◆ Assignment ◆
Using the records below, repeat exactly the lines from the one holding "The arrows show" through the one holding "does it lie?", both ends included, and no others.

*** Begin section ***

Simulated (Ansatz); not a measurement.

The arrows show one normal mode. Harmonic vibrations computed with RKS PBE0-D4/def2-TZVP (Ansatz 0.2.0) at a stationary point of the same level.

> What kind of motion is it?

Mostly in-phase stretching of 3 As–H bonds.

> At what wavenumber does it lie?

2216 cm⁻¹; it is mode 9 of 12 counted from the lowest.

*** End section ***

◆ Worked solution ◆
The arrows show one normal mode. Harmonic vibrations computed with RKS PBE0-D4/def2-TZVP (Ansatz 0.2.0) at a stationary point of the same level.

> What kind of motion is it?

Mostly in-phase stretching of 3 As–H bonds.

> At what wavenumber does it lie?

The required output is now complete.